Start of Records provided

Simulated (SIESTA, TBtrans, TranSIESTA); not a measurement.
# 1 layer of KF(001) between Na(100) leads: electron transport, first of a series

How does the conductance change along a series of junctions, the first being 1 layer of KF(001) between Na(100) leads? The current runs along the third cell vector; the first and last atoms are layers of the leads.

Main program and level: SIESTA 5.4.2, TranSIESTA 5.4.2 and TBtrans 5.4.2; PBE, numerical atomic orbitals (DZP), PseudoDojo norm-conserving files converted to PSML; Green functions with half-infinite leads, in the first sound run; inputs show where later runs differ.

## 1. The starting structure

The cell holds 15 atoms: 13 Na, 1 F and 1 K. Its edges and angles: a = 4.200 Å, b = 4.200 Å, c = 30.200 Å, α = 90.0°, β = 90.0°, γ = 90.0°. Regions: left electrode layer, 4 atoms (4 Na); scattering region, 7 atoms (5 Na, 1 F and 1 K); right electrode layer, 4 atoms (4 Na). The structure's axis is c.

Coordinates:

End of Records provided

-- Work request --
Output every record above exactly as it appears.

-- Problem solution --
Simulated (SIESTA, TBtrans, TranSIESTA); not a measurement.
# 1 layer of KF(001) between Na(100) leads: electron transport, first of a series

How does the conductance change along a series of junctions, the first being 1 layer of KF(001) between Na(100) leads? The current runs along the third cell vector; the first and last atoms are layers of the leads.

Main program and level: SIESTA 5.4.2, TranSIESTA 5.4.2 and TBtrans 5.4.2; PBE, numerical atomic orbitals (DZP), PseudoDojo norm-conserving files converted to PSML; Green functions with half-infinite leads, in the first sound run; inputs show where later runs differ.

## 1. The starting structure

The cell holds 15 atoms: 13 Na, 1 F and 1 K. Its edges and angles: a = 4.200 Å, b = 4.200 Å, c = 30.200 Å, α = 90.0°, β = 90.0°, γ = 90.0°. Regions: left electrode layer, 4 atoms (4 Na); scattering region, 7 atoms (5 Na, 1 F and 1 K); right electrode layer, 4 atoms (4 Na). The structure's axis is c.

Coordinates:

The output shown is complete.